Copy precisely the first line of the material below and every later line, stopping with the line that contains "-3.47 | 57.55 |".

++++++++
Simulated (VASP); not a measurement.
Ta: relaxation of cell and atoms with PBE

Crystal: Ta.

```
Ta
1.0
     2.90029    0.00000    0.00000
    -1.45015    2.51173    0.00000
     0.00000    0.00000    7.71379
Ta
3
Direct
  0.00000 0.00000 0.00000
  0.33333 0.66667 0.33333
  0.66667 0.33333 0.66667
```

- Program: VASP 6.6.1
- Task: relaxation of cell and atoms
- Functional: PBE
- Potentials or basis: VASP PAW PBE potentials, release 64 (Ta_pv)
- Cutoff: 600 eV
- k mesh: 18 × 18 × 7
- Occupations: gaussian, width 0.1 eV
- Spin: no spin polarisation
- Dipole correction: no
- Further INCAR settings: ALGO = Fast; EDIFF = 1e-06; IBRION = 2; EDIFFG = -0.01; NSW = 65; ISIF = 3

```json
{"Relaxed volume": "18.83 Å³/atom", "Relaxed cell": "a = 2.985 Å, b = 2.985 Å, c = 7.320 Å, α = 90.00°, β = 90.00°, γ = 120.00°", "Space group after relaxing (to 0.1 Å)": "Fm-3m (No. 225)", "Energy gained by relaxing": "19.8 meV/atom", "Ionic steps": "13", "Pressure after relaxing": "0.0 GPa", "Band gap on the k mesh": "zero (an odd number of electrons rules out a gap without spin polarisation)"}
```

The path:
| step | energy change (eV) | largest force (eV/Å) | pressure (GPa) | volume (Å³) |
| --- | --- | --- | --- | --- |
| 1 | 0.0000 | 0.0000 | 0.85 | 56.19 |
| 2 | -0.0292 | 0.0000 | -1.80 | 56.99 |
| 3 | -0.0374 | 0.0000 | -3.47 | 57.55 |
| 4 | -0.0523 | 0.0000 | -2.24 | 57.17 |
++++++++

__Written answer__
Simulated (VASP); not a measurement.
Ta: relaxation of cell and atoms with PBE

Crystal: Ta.

```
Ta
1.0
     2.90029    0.00000    0.00000
    -1.45015    2.51173    0.00000
     0.00000    0.00000    7.71379
Ta
3
Direct
  0.00000 0.00000 0.00000
  0.33333 0.66667 0.33333
  0.66667 0.33333 0.66667
```

- Program: VASP 6.6.1
- Task: relaxation of cell and atoms
- Functional: PBE
- Potentials or basis: VASP PAW PBE potentials, release 64 (Ta_pv)
- Cutoff: 600 eV
- k mesh: 18 × 18 × 7
- Occupations: gaussian, width 0.1 eV
- Spin: no spin polarisation
- Dipole correction: no
- Further INCAR settings: ALGO = Fast; EDIFF = 1e-06; IBRION = 2; EDIFFG = -0.01; NSW = 65; ISIF = 3

```json
{"Relaxed volume": "18.83 Å³/atom", "Relaxed cell": "a = 2.985 Å, b = 2.985 Å, c = 7.320 Å, α = 90.00°, β = 90.00°, γ = 120.00°", "Space group after relaxing (to 0.1 Å)": "Fm-3m (No. 225)", "Energy gained by relaxing": "19.8 meV/atom", "Ionic steps": "13", "Pressure after relaxing": "0.0 GPa", "Band gap on the k mesh": "zero (an odd number of electrons rules out a gap without spin polarisation)"}
```

The path:
| step | energy change (eV) | largest force (eV/Å) | pressure (GPa) | volume (Å³) |
| --- | --- | --- | --- | --- |
| 1 | 0.0000 | 0.0000 | 0.85 | 56.19 |
| 2 | -0.0292 | 0.0000 | -1.80 | 56.99 |
| 3 | -0.0374 | 0.0000 | -3.47 | 57.55 |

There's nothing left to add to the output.